———

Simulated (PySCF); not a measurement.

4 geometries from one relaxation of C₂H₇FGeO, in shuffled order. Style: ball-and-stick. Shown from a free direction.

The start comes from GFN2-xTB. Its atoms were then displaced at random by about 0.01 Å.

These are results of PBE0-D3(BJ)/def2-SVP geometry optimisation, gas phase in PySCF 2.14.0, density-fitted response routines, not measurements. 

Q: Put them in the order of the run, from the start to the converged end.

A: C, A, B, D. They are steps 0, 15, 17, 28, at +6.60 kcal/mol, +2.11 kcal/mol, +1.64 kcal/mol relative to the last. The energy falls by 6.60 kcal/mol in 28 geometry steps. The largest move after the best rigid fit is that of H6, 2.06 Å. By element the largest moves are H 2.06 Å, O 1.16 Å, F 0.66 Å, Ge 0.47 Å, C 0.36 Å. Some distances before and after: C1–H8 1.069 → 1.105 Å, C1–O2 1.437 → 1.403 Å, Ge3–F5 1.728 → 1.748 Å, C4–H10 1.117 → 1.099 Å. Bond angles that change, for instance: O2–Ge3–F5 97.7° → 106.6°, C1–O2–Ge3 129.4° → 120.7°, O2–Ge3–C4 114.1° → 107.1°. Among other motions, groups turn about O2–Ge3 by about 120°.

———

» **Work item**
Only the lines from the beginning of the listing through the line containing "The start comes" are wanted, each restated word for word.

» **Your response**
Simulated (PySCF); not a measurement.

4 geometries from one relaxation of C₂H₇FGeO, in shuffled order. Style: ball-and-stick. Shown from a free direction.

The start comes from GFN2-xTB. Its atoms were then displaced at random by about 0.01 Å.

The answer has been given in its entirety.